→ **ACTION ITEM**
Reproduce the data exactly as it stands.

════════
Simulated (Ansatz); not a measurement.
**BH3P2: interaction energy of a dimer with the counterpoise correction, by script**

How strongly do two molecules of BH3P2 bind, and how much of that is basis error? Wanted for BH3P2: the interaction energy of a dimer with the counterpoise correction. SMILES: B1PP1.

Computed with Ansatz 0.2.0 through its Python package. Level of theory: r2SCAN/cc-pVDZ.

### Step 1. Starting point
════════

→ **TASK RESPONSE**
Simulated (Ansatz); not a measurement.
**BH3P2: interaction energy of a dimer with the counterpoise correction, by script**

How strongly do two molecules of BH3P2 bind, and how much of that is basis error? Wanted for BH3P2: the interaction energy of a dimer with the counterpoise correction. SMILES: B1PP1.

Computed with Ansatz 0.2.0 through its Python package. Level of theory: r2SCAN/cc-pVDZ.

### Step 1. Starting point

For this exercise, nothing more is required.